BRIEF
What follows is a listing to be repeated in full and without alteration.

----- RECORDS SHOWN

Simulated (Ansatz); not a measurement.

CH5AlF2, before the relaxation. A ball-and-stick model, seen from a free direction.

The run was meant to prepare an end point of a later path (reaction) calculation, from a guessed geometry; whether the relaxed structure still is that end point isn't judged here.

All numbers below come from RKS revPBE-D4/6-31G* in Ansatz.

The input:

----------

YOUR SOLUTION
Simulated (Ansatz); not a measurement.

CH5AlF2, before the relaxation. A ball-and-stick model, seen from a free direction.

The run was meant to prepare an end point of a later path (reaction) calculation, from a guessed geometry; whether the relaxed structure still is that end point isn't judged here.

All numbers below come from RKS revPBE-D4/6-31G* in Ansatz.

The input:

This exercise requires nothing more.